Activity
Every line of the material below, from the top through the line with "Geometry relaxed with PBEsol.", should be reproduced exactly.

Provided material
# # # #

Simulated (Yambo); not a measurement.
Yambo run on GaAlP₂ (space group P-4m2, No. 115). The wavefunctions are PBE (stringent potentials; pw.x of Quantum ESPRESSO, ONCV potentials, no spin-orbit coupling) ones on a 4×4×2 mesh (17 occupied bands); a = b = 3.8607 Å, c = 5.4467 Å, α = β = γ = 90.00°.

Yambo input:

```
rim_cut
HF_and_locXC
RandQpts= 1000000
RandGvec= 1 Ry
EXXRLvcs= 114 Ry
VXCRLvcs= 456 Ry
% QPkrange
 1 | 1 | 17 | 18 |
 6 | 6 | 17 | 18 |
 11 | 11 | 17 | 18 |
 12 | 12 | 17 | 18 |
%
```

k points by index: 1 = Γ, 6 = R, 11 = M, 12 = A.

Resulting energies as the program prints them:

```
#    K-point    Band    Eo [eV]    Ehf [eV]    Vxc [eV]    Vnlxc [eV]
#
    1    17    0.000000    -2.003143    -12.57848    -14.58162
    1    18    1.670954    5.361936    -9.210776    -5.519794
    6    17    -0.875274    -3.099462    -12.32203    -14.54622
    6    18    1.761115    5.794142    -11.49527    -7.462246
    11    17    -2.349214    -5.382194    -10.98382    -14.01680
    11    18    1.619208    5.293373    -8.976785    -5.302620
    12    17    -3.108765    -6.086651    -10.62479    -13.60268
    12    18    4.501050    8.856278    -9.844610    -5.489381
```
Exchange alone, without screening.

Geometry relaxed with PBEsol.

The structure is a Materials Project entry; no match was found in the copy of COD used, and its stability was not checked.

# # # #

Answer area
Simulated (Yambo); not a measurement.
Yambo run on GaAlP₂ (space group P-4m2, No. 115). The wavefunctions are PBE (stringent potentials; pw.x of Quantum ESPRESSO, ONCV potentials, no spin-orbit coupling) ones on a 4×4×2 mesh (17 occupied bands); a = b = 3.8607 Å, c = 5.4467 Å, α = β = γ = 90.00°.

Yambo input:

```
rim_cut
HF_and_locXC
RandQpts= 1000000
RandGvec= 1 Ry
EXXRLvcs= 114 Ry
VXCRLvcs= 456 Ry
% QPkrange
 1 | 1 | 17 | 18 |
 6 | 6 | 17 | 18 |
 11 | 11 | 17 | 18 |
 12 | 12 | 17 | 18 |
%
```

k points by index: 1 = Γ, 6 = R, 11 = M, 12 = A.

Resulting energies as the program prints them:

```
#    K-point    Band    Eo [eV]    Ehf [eV]    Vxc [eV]    Vnlxc [eV]
#
    1    17    0.000000    -2.003143    -12.57848    -14.58162
    1    18    1.670954    5.361936    -9.210776    -5.519794
    6    17    -0.875274    -3.099462    -12.32203    -14.54622
    6    18    1.761115    5.794142    -11.49527    -7.462246
    11    17    -2.349214    -5.382194    -10.98382    -14.01680
    11    18    1.619208    5.293373    -8.976785    -5.302620
    12    17    -3.108765    -6.086651    -10.62479    -13.60268
    12    18    4.501050    8.856278    -9.844610    -5.489381
```
Exchange alone, without screening.

Geometry relaxed with PBEsol.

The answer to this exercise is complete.